- Opening Delimiter -

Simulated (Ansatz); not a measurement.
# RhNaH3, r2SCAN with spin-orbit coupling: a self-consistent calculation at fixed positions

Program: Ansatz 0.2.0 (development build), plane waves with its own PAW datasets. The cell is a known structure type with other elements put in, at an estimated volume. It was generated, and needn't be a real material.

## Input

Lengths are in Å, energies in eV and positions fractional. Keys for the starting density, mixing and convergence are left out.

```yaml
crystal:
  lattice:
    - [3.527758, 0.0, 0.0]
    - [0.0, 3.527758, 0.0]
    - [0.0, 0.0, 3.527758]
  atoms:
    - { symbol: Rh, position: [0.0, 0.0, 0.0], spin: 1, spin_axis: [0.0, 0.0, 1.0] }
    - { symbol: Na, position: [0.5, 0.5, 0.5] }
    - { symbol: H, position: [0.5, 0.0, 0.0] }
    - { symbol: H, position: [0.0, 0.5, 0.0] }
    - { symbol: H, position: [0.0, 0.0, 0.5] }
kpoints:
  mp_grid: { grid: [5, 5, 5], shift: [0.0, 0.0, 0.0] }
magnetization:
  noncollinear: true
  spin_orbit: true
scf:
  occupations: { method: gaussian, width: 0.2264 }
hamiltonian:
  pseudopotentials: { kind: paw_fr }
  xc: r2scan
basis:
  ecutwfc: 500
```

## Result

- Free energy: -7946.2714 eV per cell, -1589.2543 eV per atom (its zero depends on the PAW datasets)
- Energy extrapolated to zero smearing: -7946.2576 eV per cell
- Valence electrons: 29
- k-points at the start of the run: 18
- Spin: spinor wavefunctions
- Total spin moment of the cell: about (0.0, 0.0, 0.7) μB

- Closing Delimiter -

• Required action: Nothing but the lines from the first line of the data through the line with "# RhNaH3, r2SCAN" should be returned, exactly as they appear, both ends included.

• Response area:
Simulated (Ansatz); not a measurement.
# RhNaH3, r2SCAN with spin-orbit coupling: a self-consistent calculation at fixed positions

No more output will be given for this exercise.